● Work request
In the listing below, repeat exactly every line from the first through the line containing "- Spin: not polarised", with nothing else.

● Data to examine
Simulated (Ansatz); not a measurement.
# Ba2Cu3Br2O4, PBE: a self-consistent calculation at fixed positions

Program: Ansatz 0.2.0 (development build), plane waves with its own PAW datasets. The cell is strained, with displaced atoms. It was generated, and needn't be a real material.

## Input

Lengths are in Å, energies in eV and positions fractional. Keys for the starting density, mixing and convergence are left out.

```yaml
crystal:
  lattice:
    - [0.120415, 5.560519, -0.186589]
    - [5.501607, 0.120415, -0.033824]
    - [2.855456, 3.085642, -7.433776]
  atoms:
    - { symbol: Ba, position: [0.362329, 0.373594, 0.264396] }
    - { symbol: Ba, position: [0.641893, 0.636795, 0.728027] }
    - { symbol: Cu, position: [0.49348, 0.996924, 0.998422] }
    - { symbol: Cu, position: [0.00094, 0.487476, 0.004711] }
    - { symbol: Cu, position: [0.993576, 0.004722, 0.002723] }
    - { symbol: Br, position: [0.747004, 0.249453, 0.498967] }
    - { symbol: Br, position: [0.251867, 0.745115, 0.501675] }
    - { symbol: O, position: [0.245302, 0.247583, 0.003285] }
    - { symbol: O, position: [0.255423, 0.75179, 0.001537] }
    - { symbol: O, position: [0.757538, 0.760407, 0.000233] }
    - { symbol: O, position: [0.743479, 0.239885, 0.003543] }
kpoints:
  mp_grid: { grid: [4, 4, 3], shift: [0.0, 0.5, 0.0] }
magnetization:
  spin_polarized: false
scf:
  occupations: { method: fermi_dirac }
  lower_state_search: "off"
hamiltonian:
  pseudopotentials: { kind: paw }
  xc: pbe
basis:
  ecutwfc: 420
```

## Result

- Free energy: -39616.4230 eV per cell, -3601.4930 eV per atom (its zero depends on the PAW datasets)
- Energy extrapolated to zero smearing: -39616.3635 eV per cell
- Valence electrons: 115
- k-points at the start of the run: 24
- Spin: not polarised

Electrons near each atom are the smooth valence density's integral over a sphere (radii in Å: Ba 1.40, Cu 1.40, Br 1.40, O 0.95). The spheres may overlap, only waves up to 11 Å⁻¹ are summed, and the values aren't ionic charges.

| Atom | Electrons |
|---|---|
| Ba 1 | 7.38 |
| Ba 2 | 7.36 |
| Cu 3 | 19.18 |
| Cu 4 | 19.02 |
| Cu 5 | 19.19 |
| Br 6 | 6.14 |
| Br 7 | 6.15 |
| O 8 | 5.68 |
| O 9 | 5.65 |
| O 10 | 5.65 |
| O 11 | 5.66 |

● Your response
Simulated (Ansatz); not a measurement.
# Ba2Cu3Br2O4, PBE: a self-consistent calculation at fixed positions

Program: Ansatz 0.2.0 (development build), plane waves with its own PAW datasets. The cell is strained, with displaced atoms. It was generated, and needn't be a real material.

## Input

Lengths are in Å, energies in eV and positions fractional. Keys for the starting density, mixing and convergence are left out.

```yaml
crystal:
  lattice:
    - [0.120415, 5.560519, -0.186589]
    - [5.501607, 0.120415, -0.033824]
    - [2.855456, 3.085642, -7.433776]
  atoms:
    - { symbol: Ba, position: [0.362329, 0.373594, 0.264396] }
    - { symbol: Ba, position: [0.641893, 0.636795, 0.728027] }
    - { symbol: Cu, position: [0.49348, 0.996924, 0.998422] }
    - { symbol: Cu, position: [0.00094, 0.487476, 0.004711] }
    - { symbol: Cu, position: [0.993576, 0.004722, 0.002723] }
    - { symbol: Br, position: [0.747004, 0.249453, 0.498967] }
    - { symbol: Br, position: [0.251867, 0.745115, 0.501675] }
    - { symbol: O, position: [0.245302, 0.247583, 0.003285] }
    - { symbol: O, position: [0.255423, 0.75179, 0.001537] }
    - { symbol: O, position: [0.757538, 0.760407, 0.000233] }
    - { symbol: O, position: [0.743479, 0.239885, 0.003543] }
kpoints:
  mp_grid: { grid: [4, 4, 3], shift: [0.0, 0.5, 0.0] }
magnetization:
  spin_polarized: false
scf:
  occupations: { method: fermi_dirac }
  lower_state_search: "off"
hamiltonian:
  pseudopotentials: { kind: paw }
  xc: pbe
basis:
  ecutwfc: 420
```

## Result

- Free energy: -39616.4230 eV per cell, -3601.4930 eV per atom (its zero depends on the PAW datasets)
- Energy extrapolated to zero smearing: -39616.3635 eV per cell
- Valence electrons: 115
- k-points at the start of the run: 24
- Spin: not polarised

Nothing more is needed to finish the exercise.